=-=-=

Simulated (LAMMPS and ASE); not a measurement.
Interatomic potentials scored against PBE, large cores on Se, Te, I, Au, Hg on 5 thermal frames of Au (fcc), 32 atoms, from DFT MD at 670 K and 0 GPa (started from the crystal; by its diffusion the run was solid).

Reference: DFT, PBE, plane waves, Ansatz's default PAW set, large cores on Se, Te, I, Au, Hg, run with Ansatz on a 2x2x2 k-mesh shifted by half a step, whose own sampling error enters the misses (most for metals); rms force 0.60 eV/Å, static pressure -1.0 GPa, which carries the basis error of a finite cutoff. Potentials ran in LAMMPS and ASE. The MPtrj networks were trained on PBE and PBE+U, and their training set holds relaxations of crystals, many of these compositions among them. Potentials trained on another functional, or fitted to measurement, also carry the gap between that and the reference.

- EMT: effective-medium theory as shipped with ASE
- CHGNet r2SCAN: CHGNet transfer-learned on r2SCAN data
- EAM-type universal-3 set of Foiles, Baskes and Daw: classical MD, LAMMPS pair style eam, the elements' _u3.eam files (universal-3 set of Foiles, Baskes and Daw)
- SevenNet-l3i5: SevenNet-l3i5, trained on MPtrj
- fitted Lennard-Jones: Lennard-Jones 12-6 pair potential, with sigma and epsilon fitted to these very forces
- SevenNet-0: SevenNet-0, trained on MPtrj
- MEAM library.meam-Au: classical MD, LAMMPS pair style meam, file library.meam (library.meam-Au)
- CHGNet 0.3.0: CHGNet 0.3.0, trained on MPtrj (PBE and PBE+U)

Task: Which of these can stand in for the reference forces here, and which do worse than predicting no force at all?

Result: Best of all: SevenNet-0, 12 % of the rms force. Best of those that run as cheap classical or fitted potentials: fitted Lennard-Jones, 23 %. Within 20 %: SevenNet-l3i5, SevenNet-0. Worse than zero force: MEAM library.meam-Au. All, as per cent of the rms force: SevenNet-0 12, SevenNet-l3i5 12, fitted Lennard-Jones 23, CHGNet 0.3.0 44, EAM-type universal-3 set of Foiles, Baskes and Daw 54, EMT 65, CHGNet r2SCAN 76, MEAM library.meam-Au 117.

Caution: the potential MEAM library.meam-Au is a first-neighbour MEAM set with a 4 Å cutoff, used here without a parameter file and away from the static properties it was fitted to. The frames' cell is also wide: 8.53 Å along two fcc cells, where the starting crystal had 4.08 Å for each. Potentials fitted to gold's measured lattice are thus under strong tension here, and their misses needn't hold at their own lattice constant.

=-=-=

ASSIGNMENT:
Using the data above, reproduce exactly the lines from the line that contains "- CHGNet 0.3.0: CHGNet" through the line that contains "Task: Which of", including both.

RESPONSE BOX:
- CHGNet 0.3.0: CHGNet 0.3.0, trained on MPtrj (PBE and PBE+U)

Task: Which of these can stand in for the reference forces here, and which do worse than predicting no force at all?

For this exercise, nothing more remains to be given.